> **Data supplied**:
++++++++

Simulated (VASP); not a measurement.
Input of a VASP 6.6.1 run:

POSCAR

++++++++

> **Brief**:
Exactly as they stand, please print the lines from the first line of the records above down to the line that includes "Input of a VASP", both of those included and no others.

> **Problem solution**:
Simulated (VASP); not a measurement.
Input of a VASP 6.6.1 run:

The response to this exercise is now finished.